Work request —
Each record below has to be printed verbatim.

Supplied records —
┌──

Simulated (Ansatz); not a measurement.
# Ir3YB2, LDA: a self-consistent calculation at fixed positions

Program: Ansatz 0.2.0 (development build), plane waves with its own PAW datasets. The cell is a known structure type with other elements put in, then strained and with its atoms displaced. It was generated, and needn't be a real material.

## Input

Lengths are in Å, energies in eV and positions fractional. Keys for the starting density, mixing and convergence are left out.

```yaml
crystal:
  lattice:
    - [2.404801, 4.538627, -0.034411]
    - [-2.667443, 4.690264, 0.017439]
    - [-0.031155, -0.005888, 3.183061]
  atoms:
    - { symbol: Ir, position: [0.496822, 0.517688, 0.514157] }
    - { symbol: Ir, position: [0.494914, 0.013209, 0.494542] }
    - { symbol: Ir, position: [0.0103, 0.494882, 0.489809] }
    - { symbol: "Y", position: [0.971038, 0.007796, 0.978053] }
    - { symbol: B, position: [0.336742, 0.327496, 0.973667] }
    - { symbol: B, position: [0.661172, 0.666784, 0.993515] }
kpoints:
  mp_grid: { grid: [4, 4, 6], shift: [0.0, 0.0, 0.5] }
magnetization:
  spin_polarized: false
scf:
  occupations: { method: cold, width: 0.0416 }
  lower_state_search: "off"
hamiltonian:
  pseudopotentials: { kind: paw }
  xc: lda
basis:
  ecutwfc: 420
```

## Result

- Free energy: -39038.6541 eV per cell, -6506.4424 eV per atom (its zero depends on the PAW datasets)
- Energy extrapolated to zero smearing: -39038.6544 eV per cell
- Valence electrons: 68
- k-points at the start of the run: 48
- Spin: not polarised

└──

Solution —
Simulated (Ansatz); not a measurement.
# Ir3YB2, LDA: a self-consistent calculation at fixed positions

Program: Ansatz 0.2.0 (development build), plane waves with its own PAW datasets. The cell is a known structure type with other elements put in, then strained and with its atoms displaced. It was generated, and needn't be a real material.

## Input

Lengths are in Å, energies in eV and positions fractional. Keys for the starting density, mixing and convergence are left out.

```yaml
crystal:
  lattice:
    - [2.404801, 4.538627, -0.034411]
    - [-2.667443, 4.690264, 0.017439]
    - [-0.031155, -0.005888, 3.183061]
  atoms:
    - { symbol: Ir, position: [0.496822, 0.517688, 0.514157] }
    - { symbol: Ir, position: [0.494914, 0.013209, 0.494542] }
    - { symbol: Ir, position: [0.0103, 0.494882, 0.489809] }
    - { symbol: "Y", position: [0.971038, 0.007796, 0.978053] }
    - { symbol: B, position: [0.336742, 0.327496, 0.973667] }
    - { symbol: B, position: [0.661172, 0.666784, 0.993515] }
kpoints:
  mp_grid: { grid: [4, 4, 6], shift: [0.0, 0.0, 0.5] }
magnetization:
  spin_polarized: false
scf:
  occupations: { method: cold, width: 0.0416 }
  lower_state_search: "off"
hamiltonian:
  pseudopotentials: { kind: paw }
  xc: lda
basis:
  ecutwfc: 420
```

## Result

- Free energy: -39038.6541 eV per cell, -6506.4424 eV per atom (its zero depends on the PAW datasets)
- Energy extrapolated to zero smearing: -39038.6544 eV per cell
- Valence electrons: 68
- k-points at the start of the run: 48
- Spin: not polarised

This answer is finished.